*Action item*
The expected response is the entire set of entries, copied exactly.

--
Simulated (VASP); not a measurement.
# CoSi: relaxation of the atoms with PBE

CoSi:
--

*Exercise response*
Simulated (VASP); not a measurement.
# CoSi: relaxation of the atoms with PBE

CoSi:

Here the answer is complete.